Exercise:
Give every line of the listing back, exactly as written.

——————————
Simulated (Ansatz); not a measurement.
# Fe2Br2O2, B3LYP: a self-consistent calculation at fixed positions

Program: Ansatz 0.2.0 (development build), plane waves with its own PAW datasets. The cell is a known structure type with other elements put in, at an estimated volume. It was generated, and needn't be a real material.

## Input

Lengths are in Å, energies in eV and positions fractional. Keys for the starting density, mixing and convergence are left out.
——————————

Problem solution:
Simulated (Ansatz); not a measurement.
# Fe2Br2O2, B3LYP: a self-consistent calculation at fixed positions

Program: Ansatz 0.2.0 (development build), plane waves with its own PAW datasets. The cell is a known structure type with other elements put in, at an estimated volume. It was generated, and needn't be a real material.

## Input

Lengths are in Å, energies in eV and positions fractional. Keys for the starting density, mixing and convergence are left out.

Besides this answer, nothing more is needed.